**Activity**
In the records below, find the line that contains "## (3) Bands along the symmetry lines" and the line that contains "The cheap functional". Set down exactly those lines and every line between them, and nothing more.

**Source data**
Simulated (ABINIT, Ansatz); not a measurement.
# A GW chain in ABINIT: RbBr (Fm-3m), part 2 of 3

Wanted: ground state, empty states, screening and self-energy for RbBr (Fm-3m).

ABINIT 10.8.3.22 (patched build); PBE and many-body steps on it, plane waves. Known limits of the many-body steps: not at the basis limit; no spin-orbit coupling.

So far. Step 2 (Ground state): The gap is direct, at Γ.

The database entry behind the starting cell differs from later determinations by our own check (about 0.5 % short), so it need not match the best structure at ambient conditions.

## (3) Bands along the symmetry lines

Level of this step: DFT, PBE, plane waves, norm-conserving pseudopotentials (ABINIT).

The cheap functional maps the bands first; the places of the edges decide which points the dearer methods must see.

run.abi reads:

**Written response**
## (3) Bands along the symmetry lines

Level of this step: DFT, PBE, plane waves, norm-conserving pseudopotentials (ABINIT).

The cheap functional maps the bands first; the places of the edges decide which points the dearer methods must see.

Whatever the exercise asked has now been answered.